◆ ◆ ◆ ◆ ◆ ◆ ◆

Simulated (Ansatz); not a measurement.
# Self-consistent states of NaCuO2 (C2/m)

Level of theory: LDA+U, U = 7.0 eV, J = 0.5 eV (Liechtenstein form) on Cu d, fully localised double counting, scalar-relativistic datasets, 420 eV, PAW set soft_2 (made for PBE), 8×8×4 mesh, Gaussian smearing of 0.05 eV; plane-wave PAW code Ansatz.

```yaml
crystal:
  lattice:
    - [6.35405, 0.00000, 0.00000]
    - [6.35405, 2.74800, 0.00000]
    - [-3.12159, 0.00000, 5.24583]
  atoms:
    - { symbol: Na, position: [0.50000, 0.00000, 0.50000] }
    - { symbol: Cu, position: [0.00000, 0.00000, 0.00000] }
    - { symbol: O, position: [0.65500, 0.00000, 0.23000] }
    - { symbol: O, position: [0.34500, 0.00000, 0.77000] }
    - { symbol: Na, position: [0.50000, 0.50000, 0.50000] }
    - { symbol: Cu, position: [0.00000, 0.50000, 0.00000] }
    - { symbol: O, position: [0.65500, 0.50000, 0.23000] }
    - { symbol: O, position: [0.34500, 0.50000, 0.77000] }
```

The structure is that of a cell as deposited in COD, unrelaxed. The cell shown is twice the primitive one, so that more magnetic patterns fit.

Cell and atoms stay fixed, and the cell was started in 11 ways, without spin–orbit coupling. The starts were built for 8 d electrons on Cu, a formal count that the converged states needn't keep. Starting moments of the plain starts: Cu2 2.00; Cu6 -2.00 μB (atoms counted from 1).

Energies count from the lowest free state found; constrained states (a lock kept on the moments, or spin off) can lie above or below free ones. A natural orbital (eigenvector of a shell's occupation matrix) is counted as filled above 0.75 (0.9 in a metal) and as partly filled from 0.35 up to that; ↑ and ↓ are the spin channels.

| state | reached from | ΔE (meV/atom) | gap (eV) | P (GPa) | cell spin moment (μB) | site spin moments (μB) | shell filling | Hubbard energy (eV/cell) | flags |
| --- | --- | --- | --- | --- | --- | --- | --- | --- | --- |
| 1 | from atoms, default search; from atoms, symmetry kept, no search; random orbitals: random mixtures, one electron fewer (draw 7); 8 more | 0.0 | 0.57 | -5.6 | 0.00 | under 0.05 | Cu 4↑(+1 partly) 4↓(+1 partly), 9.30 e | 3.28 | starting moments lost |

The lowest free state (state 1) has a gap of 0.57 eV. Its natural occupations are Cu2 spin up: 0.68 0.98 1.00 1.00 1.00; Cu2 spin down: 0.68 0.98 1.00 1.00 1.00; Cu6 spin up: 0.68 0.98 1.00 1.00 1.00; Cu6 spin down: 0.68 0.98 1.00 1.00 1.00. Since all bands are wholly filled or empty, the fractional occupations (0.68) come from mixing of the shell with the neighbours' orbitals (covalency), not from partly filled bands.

◆ ◆ ◆ ◆ ◆ ◆ ◆

- [REQUIREMENT] Looking at the material above, please copy exactly every line from its first line through the line containing "Cell and atoms", with both ends included and nothing else.

- [WORKED SOLUTION]
Simulated (Ansatz); not a measurement.
# Self-consistent states of NaCuO2 (C2/m)

Level of theory: LDA+U, U = 7.0 eV, J = 0.5 eV (Liechtenstein form) on Cu d, fully localised double counting, scalar-relativistic datasets, 420 eV, PAW set soft_2 (made for PBE), 8×8×4 mesh, Gaussian smearing of 0.05 eV; plane-wave PAW code Ansatz.

```yaml
crystal:
  lattice:
    - [6.35405, 0.00000, 0.00000]
    - [6.35405, 2.74800, 0.00000]
    - [-3.12159, 0.00000, 5.24583]
  atoms:
    - { symbol: Na, position: [0.50000, 0.00000, 0.50000] }
    - { symbol: Cu, position: [0.00000, 0.00000, 0.00000] }
    - { symbol: O, position: [0.65500, 0.00000, 0.23000] }
    - { symbol: O, position: [0.34500, 0.00000, 0.77000] }
    - { symbol: Na, position: [0.50000, 0.50000, 0.50000] }
    - { symbol: Cu, position: [0.00000, 0.50000, 0.00000] }
    - { symbol: O, position: [0.65500, 0.50000, 0.23000] }
    - { symbol: O, position: [0.34500, 0.50000, 0.77000] }
```

The structure is that of a cell as deposited in COD, unrelaxed. The cell shown is twice the primitive one, so that more magnetic patterns fit.

Cell and atoms stay fixed, and the cell was started in 11 ways, without spin–orbit coupling. The starts were built for 8 d electrons on Cu, a formal count that the converged states needn't keep. Starting moments of the plain starts: Cu2 2.00; Cu6 -2.00 μB (atoms counted from 1).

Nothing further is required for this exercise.